Among the lines of data below, reproduce only those from the one with "## Core excitons at the C K edge of Li2CO3" through the one with "### Step 1. Starting point", exactly as they stand, both ends included.

==================================================
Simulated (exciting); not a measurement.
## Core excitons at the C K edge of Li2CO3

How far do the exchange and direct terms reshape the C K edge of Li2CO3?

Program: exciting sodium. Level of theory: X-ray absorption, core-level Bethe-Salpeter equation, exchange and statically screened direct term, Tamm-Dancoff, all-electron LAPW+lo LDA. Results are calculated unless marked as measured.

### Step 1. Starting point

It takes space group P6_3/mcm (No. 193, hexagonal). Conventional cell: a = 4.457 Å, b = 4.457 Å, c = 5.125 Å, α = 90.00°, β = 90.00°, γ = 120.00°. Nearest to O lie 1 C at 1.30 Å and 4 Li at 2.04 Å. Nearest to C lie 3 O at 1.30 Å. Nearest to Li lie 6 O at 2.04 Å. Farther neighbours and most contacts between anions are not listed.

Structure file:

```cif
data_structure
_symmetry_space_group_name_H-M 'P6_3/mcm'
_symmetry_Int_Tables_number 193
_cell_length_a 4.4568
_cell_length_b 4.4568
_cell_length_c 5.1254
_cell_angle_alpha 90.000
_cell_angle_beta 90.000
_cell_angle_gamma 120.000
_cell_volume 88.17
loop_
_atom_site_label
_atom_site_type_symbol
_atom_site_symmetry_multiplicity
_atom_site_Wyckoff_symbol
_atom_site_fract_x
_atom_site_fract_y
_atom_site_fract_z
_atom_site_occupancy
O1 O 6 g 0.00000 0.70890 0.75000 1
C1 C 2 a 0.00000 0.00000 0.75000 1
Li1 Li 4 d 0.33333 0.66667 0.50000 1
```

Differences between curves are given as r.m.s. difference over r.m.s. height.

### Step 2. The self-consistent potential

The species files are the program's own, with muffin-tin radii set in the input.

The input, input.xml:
==================================================

WORKED SOLUTION
## Core excitons at the C K edge of Li2CO3

How far do the exchange and direct terms reshape the C K edge of Li2CO3?

Program: exciting sodium. Level of theory: X-ray absorption, core-level Bethe-Salpeter equation, exchange and statically screened direct term, Tamm-Dancoff, all-electron LAPW+lo LDA. Results are calculated unless marked as measured.

### Step 1. Starting point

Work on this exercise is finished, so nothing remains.